_ _ _ _
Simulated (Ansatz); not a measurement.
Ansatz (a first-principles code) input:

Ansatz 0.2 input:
_ _ _ _

Output the material in full, exactly as it appears.

Simulated (Ansatz); not a measurement.
Ansatz (a first-principles code) input:

Ansatz 0.2 input:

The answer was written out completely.